Assignment: Copy out each line from the start of the material below until the line with "1230 | 420 |", that line included.

────────────────

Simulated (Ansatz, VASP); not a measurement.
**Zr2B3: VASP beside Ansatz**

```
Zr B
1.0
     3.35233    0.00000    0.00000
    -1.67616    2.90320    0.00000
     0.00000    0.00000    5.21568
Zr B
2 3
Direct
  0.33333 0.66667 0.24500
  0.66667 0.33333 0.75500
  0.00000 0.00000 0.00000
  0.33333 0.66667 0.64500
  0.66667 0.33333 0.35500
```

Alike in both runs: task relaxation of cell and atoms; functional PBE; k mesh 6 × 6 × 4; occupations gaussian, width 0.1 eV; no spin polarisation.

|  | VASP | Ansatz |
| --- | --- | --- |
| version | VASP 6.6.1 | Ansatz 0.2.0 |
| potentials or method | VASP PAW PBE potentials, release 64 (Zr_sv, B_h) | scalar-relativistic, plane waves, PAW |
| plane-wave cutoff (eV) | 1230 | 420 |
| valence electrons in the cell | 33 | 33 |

────────────────

Answer space:
Simulated (Ansatz, VASP); not a measurement.
**Zr2B3: VASP beside Ansatz**

```
Zr B
1.0
     3.35233    0.00000    0.00000
    -1.67616    2.90320    0.00000
     0.00000    0.00000    5.21568
Zr B
2 3
Direct
  0.33333 0.66667 0.24500
  0.66667 0.33333 0.75500
  0.00000 0.00000 0.00000
  0.33333 0.66667 0.64500
  0.66667 0.33333 0.35500
```

Alike in both runs: task relaxation of cell and atoms; functional PBE; k mesh 6 × 6 × 4; occupations gaussian, width 0.1 eV; no spin polarisation.

|  | VASP | Ansatz |
| --- | --- | --- |
| version | VASP 6.6.1 | Ansatz 0.2.0 |
| potentials or method | VASP PAW PBE potentials, release 64 (Zr_sv, B_h) | scalar-relativistic, plane waves, PAW |
| plane-wave cutoff (eV) | 1230 | 420 |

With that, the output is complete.